- [Requirement]
Your answer must be an exact copy of the listing.

──────
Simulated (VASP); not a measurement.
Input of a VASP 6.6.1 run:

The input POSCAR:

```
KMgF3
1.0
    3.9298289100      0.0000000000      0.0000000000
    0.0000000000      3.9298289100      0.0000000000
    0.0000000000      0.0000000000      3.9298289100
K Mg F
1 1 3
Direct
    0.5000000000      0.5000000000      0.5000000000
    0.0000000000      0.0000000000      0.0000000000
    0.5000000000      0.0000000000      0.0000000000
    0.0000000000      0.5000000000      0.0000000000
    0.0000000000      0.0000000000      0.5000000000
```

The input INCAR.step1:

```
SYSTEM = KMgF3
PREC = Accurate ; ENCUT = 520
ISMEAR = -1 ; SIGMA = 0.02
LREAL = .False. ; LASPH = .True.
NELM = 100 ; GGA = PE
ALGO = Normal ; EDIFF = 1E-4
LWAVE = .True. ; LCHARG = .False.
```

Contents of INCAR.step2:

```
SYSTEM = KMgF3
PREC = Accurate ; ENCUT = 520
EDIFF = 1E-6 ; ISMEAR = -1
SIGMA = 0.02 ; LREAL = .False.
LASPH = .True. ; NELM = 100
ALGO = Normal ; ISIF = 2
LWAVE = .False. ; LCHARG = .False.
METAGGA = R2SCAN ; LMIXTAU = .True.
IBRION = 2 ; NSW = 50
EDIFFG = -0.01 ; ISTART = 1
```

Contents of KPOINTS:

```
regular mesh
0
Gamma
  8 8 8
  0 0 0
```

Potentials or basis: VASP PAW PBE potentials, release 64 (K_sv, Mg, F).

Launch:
──────

- [Worked solution]
Simulated (VASP); not a measurement.
Input of a VASP 6.6.1 run:

The input POSCAR:

```
KMgF3
1.0
    3.9298289100      0.0000000000      0.0000000000
    0.0000000000      3.9298289100      0.0000000000
    0.0000000000      0.0000000000      3.9298289100
K Mg F
1 1 3
Direct
    0.5000000000      0.5000000000      0.5000000000
    0.0000000000      0.0000000000      0.0000000000
    0.5000000000      0.0000000000      0.0000000000
    0.0000000000      0.5000000000      0.0000000000
    0.0000000000      0.0000000000      0.5000000000
```

The input INCAR.step1:

```
SYSTEM = KMgF3
PREC = Accurate ; ENCUT = 520
ISMEAR = -1 ; SIGMA = 0.02
LREAL = .False. ; LASPH = .True.
NELM = 100 ; GGA = PE
ALGO = Normal ; EDIFF = 1E-4
LWAVE = .True. ; LCHARG = .False.
```

Contents of INCAR.step2:

```
SYSTEM = KMgF3
PREC = Accurate ; ENCUT = 520
EDIFF = 1E-6 ; ISMEAR = -1
SIGMA = 0.02 ; LREAL = .False.
LASPH = .True. ; NELM = 100
ALGO = Normal ; ISIF = 2
LWAVE = .False. ; LCHARG = .False.
METAGGA = R2SCAN ; LMIXTAU = .True.
IBRION = 2 ; NSW = 50
EDIFFG = -0.01 ; ISTART = 1
```

Contents of KPOINTS:

```
regular mesh
0
Gamma
  8 8 8
  0 0 0
```

Potentials or basis: VASP PAW PBE potentials, release 64 (K_sv, Mg, F).

Launch:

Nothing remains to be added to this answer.